>>>

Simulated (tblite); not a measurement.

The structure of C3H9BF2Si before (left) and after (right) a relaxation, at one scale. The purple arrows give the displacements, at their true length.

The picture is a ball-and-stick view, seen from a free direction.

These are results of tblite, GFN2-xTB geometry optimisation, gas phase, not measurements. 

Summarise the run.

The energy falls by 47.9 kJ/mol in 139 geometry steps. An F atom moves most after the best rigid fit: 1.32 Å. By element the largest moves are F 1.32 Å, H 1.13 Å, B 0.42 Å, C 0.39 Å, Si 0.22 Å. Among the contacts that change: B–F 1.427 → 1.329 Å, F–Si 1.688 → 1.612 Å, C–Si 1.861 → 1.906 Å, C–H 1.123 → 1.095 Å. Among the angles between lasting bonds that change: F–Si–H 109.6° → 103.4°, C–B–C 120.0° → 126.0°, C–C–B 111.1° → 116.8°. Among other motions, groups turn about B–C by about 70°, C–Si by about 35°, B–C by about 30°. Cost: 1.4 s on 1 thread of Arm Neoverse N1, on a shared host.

<<<

Assignment →
Set down the lines of the listing word for word, from its first line through the line containing "Summarise the run.". Both of those lines belong in the answer, and no others do.

Written solution →
Simulated (tblite); not a measurement.

The structure of C3H9BF2Si before (left) and after (right) a relaxation, at one scale. The purple arrows give the displacements, at their true length.

The picture is a ball-and-stick view, seen from a free direction.

These are results of tblite, GFN2-xTB geometry optimisation, gas phase, not measurements. 

Summarise the run.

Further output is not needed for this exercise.